[REQUIREMENT]
Copy every line below precisely, leaving nothing out.

[EXCERPTED DATA]
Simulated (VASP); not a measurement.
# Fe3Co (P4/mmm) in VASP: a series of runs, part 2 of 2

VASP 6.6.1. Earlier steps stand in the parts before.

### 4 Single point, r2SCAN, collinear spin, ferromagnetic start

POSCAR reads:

[WRITTEN ANSWER]
Simulated (VASP); not a measurement.
# Fe3Co (P4/mmm) in VASP: a series of runs, part 2 of 2

VASP 6.6.1. Earlier steps stand in the parts before.

### 4 Single point, r2SCAN, collinear spin, ferromagnetic start

POSCAR reads:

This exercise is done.